TASK ITEM
Copy exactly the stretch of data below from the line with "mesh | 8 × 8 × 4 |" through the line with "Problem. Where does the relaxation end?", including both of those lines.

INFORMATION
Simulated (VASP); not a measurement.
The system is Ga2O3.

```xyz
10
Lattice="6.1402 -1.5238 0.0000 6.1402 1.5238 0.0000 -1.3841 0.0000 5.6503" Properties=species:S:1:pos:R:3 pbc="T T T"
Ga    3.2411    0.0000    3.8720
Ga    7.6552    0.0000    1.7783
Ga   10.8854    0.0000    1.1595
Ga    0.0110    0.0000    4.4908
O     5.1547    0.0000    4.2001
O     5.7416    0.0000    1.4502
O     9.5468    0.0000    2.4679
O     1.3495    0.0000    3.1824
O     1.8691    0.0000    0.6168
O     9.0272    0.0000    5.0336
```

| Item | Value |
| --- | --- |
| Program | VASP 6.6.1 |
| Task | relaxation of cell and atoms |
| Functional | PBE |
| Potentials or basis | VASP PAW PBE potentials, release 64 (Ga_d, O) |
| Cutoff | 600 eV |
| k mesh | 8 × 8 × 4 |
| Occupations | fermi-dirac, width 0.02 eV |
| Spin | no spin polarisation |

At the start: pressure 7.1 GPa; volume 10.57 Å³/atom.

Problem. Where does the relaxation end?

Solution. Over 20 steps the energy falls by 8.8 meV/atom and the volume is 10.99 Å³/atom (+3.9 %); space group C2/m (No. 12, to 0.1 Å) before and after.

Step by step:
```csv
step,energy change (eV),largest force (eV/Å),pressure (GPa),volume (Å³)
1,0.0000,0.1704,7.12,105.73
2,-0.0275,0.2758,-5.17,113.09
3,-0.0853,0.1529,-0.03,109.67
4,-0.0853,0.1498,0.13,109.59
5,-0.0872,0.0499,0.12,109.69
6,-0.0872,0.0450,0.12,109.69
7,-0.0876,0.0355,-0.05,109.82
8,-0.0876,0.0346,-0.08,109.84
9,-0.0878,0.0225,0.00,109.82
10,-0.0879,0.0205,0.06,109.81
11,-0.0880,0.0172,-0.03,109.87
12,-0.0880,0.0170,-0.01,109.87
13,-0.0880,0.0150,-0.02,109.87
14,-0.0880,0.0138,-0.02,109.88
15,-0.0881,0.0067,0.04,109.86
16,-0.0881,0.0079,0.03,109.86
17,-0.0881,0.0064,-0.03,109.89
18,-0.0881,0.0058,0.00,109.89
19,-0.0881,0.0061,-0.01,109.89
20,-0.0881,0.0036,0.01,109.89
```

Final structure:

WORKED SOLUTION
| k mesh | 8 × 8 × 4 |
| Occupations | fermi-dirac, width 0.02 eV |
| Spin | no spin polarisation |

At the start: pressure 7.1 GPa; volume 10.57 Å³/atom.

Problem. Where does the relaxation end?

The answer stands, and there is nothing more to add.